---+---

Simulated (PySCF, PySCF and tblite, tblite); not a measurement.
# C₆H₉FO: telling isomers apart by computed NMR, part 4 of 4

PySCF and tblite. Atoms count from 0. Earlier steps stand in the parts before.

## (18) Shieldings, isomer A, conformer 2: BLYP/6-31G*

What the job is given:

---+---

## Exercise
A word-for-word copy of all the material is the required answer.

## Exercise answer
Simulated (PySCF, PySCF and tblite, tblite); not a measurement.
# C₆H₉FO: telling isomers apart by computed NMR, part 4 of 4

PySCF and tblite. Atoms count from 0. Earlier steps stand in the parts before.

## (18) Shieldings, isomer A, conformer 2: BLYP/6-31G*

What the job is given:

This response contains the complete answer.